**Assignment:** Take the records below and retype them line by line, from the first line through the one containing "Answer. Over 4"; stop there.

--- Records provided Enclosed Below ---

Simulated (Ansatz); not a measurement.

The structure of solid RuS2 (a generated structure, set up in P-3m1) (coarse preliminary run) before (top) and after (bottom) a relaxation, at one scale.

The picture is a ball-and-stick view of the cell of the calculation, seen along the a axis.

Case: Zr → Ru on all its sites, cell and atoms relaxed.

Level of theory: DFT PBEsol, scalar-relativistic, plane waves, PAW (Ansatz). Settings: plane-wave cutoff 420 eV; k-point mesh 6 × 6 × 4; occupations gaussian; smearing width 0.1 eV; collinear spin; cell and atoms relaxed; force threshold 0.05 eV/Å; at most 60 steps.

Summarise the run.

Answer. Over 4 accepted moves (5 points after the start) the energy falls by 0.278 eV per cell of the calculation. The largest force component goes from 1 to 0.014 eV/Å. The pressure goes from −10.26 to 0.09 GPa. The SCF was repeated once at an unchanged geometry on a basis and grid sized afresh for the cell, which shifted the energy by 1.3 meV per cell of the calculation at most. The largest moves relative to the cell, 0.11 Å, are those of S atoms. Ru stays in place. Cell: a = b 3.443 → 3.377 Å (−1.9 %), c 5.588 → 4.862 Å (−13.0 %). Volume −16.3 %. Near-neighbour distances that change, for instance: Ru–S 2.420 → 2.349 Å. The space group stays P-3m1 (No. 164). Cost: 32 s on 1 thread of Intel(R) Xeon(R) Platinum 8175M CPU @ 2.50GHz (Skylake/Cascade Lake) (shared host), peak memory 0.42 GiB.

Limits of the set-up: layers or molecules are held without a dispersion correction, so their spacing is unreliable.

--- End of Enclosed Records provided ---

**Task result:**
Simulated (Ansatz); not a measurement.

The structure of solid RuS2 (a generated structure, set up in P-3m1) (coarse preliminary run) before (top) and after (bottom) a relaxation, at one scale.

The picture is a ball-and-stick view of the cell of the calculation, seen along the a axis.

Case: Zr → Ru on all its sites, cell and atoms relaxed.

Level of theory: DFT PBEsol, scalar-relativistic, plane waves, PAW (Ansatz). Settings: plane-wave cutoff 420 eV; k-point mesh 6 × 6 × 4; occupations gaussian; smearing width 0.1 eV; collinear spin; cell and atoms relaxed; force threshold 0.05 eV/Å; at most 60 steps.

Summarise the run.

Answer. Over 4 accepted moves (5 points after the start) the energy falls by 0.278 eV per cell of the calculation. The largest force component goes from 1 to 0.014 eV/Å. The pressure goes from −10.26 to 0.09 GPa. The SCF was repeated once at an unchanged geometry on a basis and grid sized afresh for the cell, which shifted the energy by 1.3 meV per cell of the calculation at most. The largest moves relative to the cell, 0.11 Å, are those of S atoms. Ru stays in place. Cell: a = b 3.443 → 3.377 Å (−1.9 %), c 5.588 → 4.862 Å (−13.0 %). Volume −16.3 %. Near-neighbour distances that change, for instance: Ru–S 2.420 → 2.349 Å. The space group stays P-3m1 (No. 164). Cost: 32 s on 1 thread of Intel(R) Xeon(R) Platinum 8175M CPU @ 2.50GHz (Skylake/Cascade Lake) (shared host), peak memory 0.42 GiB.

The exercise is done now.